━━ Available data ━━

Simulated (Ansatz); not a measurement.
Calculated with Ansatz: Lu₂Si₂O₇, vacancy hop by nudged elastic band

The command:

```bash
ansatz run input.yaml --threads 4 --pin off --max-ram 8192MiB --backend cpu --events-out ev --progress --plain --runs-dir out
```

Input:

━━━

### [Required action]
The data above should be returned in full, exactly as written.

### [Written answer]
Simulated (Ansatz); not a measurement.
Calculated with Ansatz: Lu₂Si₂O₇, vacancy hop by nudged elastic band

The command:

```bash
ansatz run input.yaml --threads 4 --pin off --max-ram 8192MiB --backend cpu --events-out ev --progress --plain --runs-dir out
```

Input:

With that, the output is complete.